» Work request
Nothing in the data should be left out, so repeat it all exactly.

.....

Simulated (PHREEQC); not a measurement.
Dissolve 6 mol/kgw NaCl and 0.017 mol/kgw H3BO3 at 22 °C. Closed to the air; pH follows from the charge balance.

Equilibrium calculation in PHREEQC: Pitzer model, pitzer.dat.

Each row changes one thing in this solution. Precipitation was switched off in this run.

.....

» Response box
Simulated (PHREEQC); not a measurement.
Dissolve 6 mol/kgw NaCl and 0.017 mol/kgw H3BO3 at 22 °C. Closed to the air; pH follows from the charge balance.

Equilibrium calculation in PHREEQC: Pitzer model, pitzer.dat.

Each row changes one thing in this solution. Precipitation was switched off in this run.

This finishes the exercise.